Work task:
Every line from the first in the listing below to the line containing "Cell and atoms are relaxed at each pressure." is to be repeated exactly, and no line past it.

───── Entries shown ─────
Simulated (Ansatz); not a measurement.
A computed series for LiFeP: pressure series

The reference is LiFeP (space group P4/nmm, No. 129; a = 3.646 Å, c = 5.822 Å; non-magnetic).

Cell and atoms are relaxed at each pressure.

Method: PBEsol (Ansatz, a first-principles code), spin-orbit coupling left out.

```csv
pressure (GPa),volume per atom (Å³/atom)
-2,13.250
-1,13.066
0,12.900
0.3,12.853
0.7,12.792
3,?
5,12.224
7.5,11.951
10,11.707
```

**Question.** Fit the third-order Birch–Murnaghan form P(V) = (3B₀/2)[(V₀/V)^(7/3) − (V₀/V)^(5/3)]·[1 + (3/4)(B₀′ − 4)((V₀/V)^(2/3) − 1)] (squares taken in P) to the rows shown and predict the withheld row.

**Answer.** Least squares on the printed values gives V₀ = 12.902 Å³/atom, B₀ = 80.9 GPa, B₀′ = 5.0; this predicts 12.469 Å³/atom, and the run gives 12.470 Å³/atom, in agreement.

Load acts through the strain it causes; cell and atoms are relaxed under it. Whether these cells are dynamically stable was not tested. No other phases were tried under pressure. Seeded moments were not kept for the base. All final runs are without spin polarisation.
─────

Written reply:
Simulated (Ansatz); not a measurement.
A computed series for LiFeP: pressure series

The reference is LiFeP (space group P4/nmm, No. 129; a = 3.646 Å, c = 5.822 Å; non-magnetic).

Cell and atoms are relaxed at each pressure.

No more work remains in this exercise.